### Work task:
This exercise calls for the line with "Computed with DFT", the line with "A. Si₄S, a = 3.63", and all lines between them in the material below, output exactly and with no other lines.

### Material provided:

################

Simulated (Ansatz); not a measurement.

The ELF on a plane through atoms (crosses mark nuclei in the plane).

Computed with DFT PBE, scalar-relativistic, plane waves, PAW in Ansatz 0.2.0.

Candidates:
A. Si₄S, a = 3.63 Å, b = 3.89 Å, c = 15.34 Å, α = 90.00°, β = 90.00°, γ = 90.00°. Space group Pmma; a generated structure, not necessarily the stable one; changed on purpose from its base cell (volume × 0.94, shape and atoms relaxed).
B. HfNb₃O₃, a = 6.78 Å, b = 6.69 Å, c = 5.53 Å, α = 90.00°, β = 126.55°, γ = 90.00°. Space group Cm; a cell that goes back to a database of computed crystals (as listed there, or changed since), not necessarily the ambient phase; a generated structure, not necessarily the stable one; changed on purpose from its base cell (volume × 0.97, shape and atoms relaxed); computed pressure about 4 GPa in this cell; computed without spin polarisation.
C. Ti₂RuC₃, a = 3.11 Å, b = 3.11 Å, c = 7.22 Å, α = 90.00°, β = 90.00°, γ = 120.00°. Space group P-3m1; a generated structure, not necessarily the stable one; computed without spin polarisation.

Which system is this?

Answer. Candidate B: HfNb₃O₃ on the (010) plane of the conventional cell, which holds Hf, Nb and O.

################

### Task response:
Computed with DFT PBE, scalar-relativistic, plane waves, PAW in Ansatz 0.2.0.

Candidates:
A. Si₄S, a = 3.63 Å, b = 3.89 Å, c = 15.34 Å, α = 90.00°, β = 90.00°, γ = 90.00°. Space group Pmma; a generated structure, not necessarily the stable one; changed on purpose from its base cell (volume × 0.94, shape and atoms relaxed).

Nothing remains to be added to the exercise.